(AVAILABLE DATA Opens)
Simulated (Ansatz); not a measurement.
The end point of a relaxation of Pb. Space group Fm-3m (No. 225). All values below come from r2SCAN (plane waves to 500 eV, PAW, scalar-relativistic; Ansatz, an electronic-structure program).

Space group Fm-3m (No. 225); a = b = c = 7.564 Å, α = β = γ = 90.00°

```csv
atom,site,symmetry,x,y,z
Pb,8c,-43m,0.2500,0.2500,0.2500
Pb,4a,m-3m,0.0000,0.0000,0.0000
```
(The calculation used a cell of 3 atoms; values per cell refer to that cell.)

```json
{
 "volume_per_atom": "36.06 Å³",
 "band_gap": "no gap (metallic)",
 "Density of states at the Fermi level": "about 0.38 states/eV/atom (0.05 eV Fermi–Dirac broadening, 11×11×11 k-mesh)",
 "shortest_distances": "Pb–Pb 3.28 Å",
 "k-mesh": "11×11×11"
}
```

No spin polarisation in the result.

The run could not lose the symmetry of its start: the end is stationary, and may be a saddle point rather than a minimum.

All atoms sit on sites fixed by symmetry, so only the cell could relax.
(AVAILABLE DATA Closes)

#### [REQUIRED ACTION]
Working from the records above, write out verbatim only the lines from the line containing "(The calculation used" through the line containing "The run could".

#### [ANSWER BOX]
(The calculation used a cell of 3 atoms; values per cell refer to that cell.)

```json
{
 "volume_per_atom": "36.06 Å³",
 "band_gap": "no gap (metallic)",
 "Density of states at the Fermi level": "about 0.38 states/eV/atom (0.05 eV Fermi–Dirac broadening, 11×11×11 k-mesh)",
 "shortest_distances": "Pb–Pb 3.28 Å",
 "k-mesh": "11×11×11"
}
```

No spin polarisation in the result.

The run could not lose the symmetry of its start: the end is stationary, and may be a saddle point rather than a minimum.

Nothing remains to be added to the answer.